### Work order
The entries below are to be repeated exactly as they stand.

### Dataset excerpts
######
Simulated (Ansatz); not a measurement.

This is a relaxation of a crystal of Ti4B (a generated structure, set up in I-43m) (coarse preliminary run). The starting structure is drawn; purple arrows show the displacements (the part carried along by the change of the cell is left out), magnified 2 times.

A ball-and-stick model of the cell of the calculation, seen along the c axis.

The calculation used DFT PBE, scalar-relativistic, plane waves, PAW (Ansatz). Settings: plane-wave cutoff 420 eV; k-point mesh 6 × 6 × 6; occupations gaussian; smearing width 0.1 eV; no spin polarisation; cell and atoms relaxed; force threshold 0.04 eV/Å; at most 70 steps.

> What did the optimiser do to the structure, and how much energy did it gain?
######

### Solution
Simulated (Ansatz); not a measurement.

This is a relaxation of a crystal of Ti4B (a generated structure, set up in I-43m) (coarse preliminary run). The starting structure is drawn; purple arrows show the displacements (the part carried along by the change of the cell is left out), magnified 2 times.

A ball-and-stick model of the cell of the calculation, seen along the c axis.

The calculation used DFT PBE, scalar-relativistic, plane waves, PAW (Ansatz). Settings: plane-wave cutoff 420 eV; k-point mesh 6 × 6 × 6; occupations gaussian; smearing width 0.1 eV; no spin polarisation; cell and atoms relaxed; force threshold 0.04 eV/Å; at most 70 steps.

> What did the optimiser do to the structure, and how much energy did it gain?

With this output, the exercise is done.